═════ PROVIDED DATA

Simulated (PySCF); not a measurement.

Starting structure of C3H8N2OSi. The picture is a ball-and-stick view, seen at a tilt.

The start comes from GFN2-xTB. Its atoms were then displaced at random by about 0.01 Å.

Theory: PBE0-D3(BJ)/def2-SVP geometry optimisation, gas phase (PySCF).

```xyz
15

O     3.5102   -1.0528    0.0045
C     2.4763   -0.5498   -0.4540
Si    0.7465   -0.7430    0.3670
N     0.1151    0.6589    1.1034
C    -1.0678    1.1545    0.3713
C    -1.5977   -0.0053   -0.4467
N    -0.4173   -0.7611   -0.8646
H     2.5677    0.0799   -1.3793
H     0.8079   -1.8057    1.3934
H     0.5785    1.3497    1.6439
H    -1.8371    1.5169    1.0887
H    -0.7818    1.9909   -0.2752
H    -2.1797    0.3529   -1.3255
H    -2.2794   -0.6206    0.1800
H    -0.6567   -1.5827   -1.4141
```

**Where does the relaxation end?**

══════════

→ TASK ITEM
Would you restate, word for word, every line of the listing from its first line through the line with "Theory: PBE0-D3(BJ)/def2-SVP geometry"?

→ TASK RESULT
Simulated (PySCF); not a measurement.

Starting structure of C3H8N2OSi. The picture is a ball-and-stick view, seen at a tilt.

The start comes from GFN2-xTB. Its atoms were then displaced at random by about 0.01 Å.

Theory: PBE0-D3(BJ)/def2-SVP geometry optimisation, gas phase (PySCF).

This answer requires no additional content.